◆ WORK ITEM ◆
From the opening line of the records through the line bearing "## (2) The dispersion", set down every line exactly.

◆ MATERIAL PROVIDED ◆
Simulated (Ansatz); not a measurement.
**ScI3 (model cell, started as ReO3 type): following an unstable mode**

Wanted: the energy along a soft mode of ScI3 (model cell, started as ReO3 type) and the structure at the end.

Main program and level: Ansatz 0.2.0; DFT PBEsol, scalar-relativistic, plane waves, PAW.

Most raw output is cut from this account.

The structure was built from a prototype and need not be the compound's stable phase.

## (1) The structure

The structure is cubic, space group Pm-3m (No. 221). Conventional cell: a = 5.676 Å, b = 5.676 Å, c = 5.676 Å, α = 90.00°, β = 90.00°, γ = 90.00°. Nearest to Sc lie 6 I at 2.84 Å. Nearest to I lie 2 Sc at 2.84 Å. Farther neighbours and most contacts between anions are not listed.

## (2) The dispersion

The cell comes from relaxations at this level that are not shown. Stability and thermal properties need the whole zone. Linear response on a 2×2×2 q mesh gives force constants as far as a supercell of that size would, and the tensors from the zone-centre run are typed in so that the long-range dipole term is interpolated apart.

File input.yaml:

◆ WRITTEN ANSWER ◆
Simulated (Ansatz); not a measurement.
**ScI3 (model cell, started as ReO3 type): following an unstable mode**

Wanted: the energy along a soft mode of ScI3 (model cell, started as ReO3 type) and the structure at the end.

Main program and level: Ansatz 0.2.0; DFT PBEsol, scalar-relativistic, plane waves, PAW.

Most raw output is cut from this account.

The structure was built from a prototype and need not be the compound's stable phase.

## (1) The structure

The structure is cubic, space group Pm-3m (No. 221). Conventional cell: a = 5.676 Å, b = 5.676 Å, c = 5.676 Å, α = 90.00°, β = 90.00°, γ = 90.00°. Nearest to Sc lie 6 I at 2.84 Å. Nearest to I lie 2 Sc at 2.84 Å. Farther neighbours and most contacts between anions are not listed.

## (2) The dispersion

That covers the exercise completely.